[[ Dataset content, beginning ]]

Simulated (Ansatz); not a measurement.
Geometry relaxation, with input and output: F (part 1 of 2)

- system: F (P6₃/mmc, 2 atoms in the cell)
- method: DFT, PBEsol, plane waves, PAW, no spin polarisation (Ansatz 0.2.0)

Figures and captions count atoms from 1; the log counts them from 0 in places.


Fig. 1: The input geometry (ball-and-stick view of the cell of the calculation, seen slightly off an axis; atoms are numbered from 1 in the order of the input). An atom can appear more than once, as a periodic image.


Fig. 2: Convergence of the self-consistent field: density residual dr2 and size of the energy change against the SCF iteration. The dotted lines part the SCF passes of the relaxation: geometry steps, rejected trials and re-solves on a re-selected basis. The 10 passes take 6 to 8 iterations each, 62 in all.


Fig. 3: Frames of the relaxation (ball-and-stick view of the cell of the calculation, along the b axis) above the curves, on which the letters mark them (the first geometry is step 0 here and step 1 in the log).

[[ Dataset content, end ]]

*Work item:* Up to and including the line containing "Fig. 2: Convergence", please write out the listing exactly, starting from its first line.

*Written reply:*
Simulated (Ansatz); not a measurement.
Geometry relaxation, with input and output: F (part 1 of 2)

- system: F (P6₃/mmc, 2 atoms in the cell)
- method: DFT, PBEsol, plane waves, PAW, no spin polarisation (Ansatz 0.2.0)

Figures and captions count atoms from 1; the log counts them from 0 in places.


Fig. 1: The input geometry (ball-and-stick view of the cell of the calculation, seen slightly off an axis; atoms are numbered from 1 in the order of the input). An atom can appear more than once, as a periodic image.


Fig. 2: Convergence of the self-consistent field: density residual dr2 and size of the energy change against the SCF iteration. The dotted lines part the SCF passes of the relaxation: geometry steps, rejected trials and re-solves on a re-selected basis. The 10 passes take 6 to 8 iterations each, 62 in all.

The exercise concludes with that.